__Assigned task__: Your reply should reproduce each record precisely as written.

__Supplied material__:
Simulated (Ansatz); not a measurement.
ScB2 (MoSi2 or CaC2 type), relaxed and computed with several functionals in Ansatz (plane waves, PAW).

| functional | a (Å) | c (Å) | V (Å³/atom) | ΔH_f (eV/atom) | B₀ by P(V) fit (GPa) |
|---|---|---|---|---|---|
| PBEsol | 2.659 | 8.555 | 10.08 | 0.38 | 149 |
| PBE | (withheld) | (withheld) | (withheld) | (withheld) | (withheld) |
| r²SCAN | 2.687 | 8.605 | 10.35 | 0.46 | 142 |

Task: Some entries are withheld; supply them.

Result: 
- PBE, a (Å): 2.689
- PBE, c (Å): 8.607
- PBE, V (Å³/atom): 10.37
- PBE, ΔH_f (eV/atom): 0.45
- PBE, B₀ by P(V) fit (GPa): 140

__Task result__:
Simulated (Ansatz); not a measurement.
ScB2 (MoSi2 or CaC2 type), relaxed and computed with several functionals in Ansatz (plane waves, PAW).

| functional | a (Å) | c (Å) | V (Å³/atom) | ΔH_f (eV/atom) | B₀ by P(V) fit (GPa) |
|---|---|---|---|---|---|
| PBEsol | 2.659 | 8.555 | 10.08 | 0.38 | 149 |
| PBE | (withheld) | (withheld) | (withheld) | (withheld) | (withheld) |
| r²SCAN | 2.687 | 8.605 | 10.35 | 0.46 | 142 |

Task: Some entries are withheld; supply them.

Result: 
- PBE, a (Å): 2.689
- PBE, c (Å): 8.607
- PBE, V (Å³/atom): 10.37
- PBE, ΔH_f (eV/atom): 0.45
- PBE, B₀ by P(V) fit (GPa): 140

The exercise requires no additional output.